* Excerpted records:
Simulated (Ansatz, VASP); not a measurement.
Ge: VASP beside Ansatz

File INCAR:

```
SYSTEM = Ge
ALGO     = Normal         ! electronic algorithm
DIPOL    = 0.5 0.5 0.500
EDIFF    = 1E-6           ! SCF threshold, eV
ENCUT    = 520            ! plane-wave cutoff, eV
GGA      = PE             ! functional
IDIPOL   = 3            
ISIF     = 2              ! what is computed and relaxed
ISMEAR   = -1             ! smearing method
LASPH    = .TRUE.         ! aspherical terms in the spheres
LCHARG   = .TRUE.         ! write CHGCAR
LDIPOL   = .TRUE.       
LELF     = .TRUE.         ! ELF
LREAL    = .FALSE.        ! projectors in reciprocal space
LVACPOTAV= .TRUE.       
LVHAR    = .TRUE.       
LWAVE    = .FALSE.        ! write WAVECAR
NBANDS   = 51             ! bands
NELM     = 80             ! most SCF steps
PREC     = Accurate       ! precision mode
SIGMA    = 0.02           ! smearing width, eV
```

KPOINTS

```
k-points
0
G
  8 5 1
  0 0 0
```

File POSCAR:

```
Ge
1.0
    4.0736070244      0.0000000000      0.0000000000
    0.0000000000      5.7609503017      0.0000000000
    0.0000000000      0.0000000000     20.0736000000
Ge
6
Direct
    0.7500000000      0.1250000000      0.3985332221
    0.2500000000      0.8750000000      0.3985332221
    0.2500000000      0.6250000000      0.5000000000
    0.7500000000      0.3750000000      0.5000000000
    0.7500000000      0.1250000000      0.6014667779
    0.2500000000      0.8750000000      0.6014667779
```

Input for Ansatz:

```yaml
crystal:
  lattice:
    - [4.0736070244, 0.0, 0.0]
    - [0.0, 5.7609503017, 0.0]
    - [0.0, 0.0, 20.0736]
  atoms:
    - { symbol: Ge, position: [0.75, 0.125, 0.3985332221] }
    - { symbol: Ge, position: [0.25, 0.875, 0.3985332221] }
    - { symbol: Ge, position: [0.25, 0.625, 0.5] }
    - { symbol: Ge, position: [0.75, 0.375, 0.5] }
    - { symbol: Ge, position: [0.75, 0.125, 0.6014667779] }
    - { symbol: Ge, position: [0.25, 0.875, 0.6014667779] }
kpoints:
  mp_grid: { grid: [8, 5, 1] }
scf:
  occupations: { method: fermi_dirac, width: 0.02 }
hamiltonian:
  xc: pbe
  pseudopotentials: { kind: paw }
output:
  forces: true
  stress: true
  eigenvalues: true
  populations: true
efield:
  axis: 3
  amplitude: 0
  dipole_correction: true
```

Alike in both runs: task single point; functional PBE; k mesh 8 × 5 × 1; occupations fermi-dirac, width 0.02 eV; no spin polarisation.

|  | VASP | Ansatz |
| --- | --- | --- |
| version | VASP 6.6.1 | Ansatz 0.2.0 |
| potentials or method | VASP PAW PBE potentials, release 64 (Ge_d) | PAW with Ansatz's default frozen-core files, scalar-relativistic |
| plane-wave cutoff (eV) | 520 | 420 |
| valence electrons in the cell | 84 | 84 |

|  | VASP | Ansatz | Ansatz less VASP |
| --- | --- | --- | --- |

* Requirement:
The lines above from the one containing "Ge: VASP beside Ansatz" through the one containing "Alike in both" are to be set down exactly, and no others.

* Solution:
Ge: VASP beside Ansatz

File INCAR:

```
SYSTEM = Ge
ALGO     = Normal         ! electronic algorithm
DIPOL    = 0.5 0.5 0.500
EDIFF    = 1E-6           ! SCF threshold, eV
ENCUT    = 520            ! plane-wave cutoff, eV
GGA      = PE             ! functional
IDIPOL   = 3            
ISIF     = 2              ! what is computed and relaxed
ISMEAR   = -1             ! smearing method
LASPH    = .TRUE.         ! aspherical terms in the spheres
LCHARG   = .TRUE.         ! write CHGCAR
LDIPOL   = .TRUE.       
LELF     = .TRUE.         ! ELF
LREAL    = .FALSE.        ! projectors in reciprocal space
LVACPOTAV= .TRUE.       
LVHAR    = .TRUE.       
LWAVE    = .FALSE.        ! write WAVECAR
NBANDS   = 51             ! bands
NELM     = 80             ! most SCF steps
PREC     = Accurate       ! precision mode
SIGMA    = 0.02           ! smearing width, eV
```

KPOINTS

```
k-points
0
G
  8 5 1
  0 0 0
```

File POSCAR:

```
Ge
1.0
    4.0736070244      0.0000000000      0.0000000000
    0.0000000000      5.7609503017      0.0000000000
    0.0000000000      0.0000000000     20.0736000000
Ge
6
Direct
    0.7500000000      0.1250000000      0.3985332221
    0.2500000000      0.8750000000      0.3985332221
    0.2500000000      0.6250000000      0.5000000000
    0.7500000000      0.3750000000      0.5000000000
    0.7500000000      0.1250000000      0.6014667779
    0.2500000000      0.8750000000      0.6014667779
```

Input for Ansatz:

```yaml
crystal:
  lattice:
    - [4.0736070244, 0.0, 0.0]
    - [0.0, 5.7609503017, 0.0]
    - [0.0, 0.0, 20.0736]
  atoms:
    - { symbol: Ge, position: [0.75, 0.125, 0.3985332221] }
    - { symbol: Ge, position: [0.25, 0.875, 0.3985332221] }
    - { symbol: Ge, position: [0.25, 0.625, 0.5] }
    - { symbol: Ge, position: [0.75, 0.375, 0.5] }
    - { symbol: Ge, position: [0.75, 0.125, 0.6014667779] }
    - { symbol: Ge, position: [0.25, 0.875, 0.6014667779] }
kpoints:
  mp_grid: { grid: [8, 5, 1] }
scf:
  occupations: { method: fermi_dirac, width: 0.02 }
hamiltonian:
  xc: pbe
  pseudopotentials: { kind: paw }
output:
  forces: true
  stress: true
  eigenvalues: true
  populations: true
efield:
  axis: 3
  amplitude: 0
  dipole_correction: true
```

Alike in both runs: task single point; functional PBE; k mesh 8 × 5 × 1; occupations fermi-dirac, width 0.02 eV; no spin polarisation.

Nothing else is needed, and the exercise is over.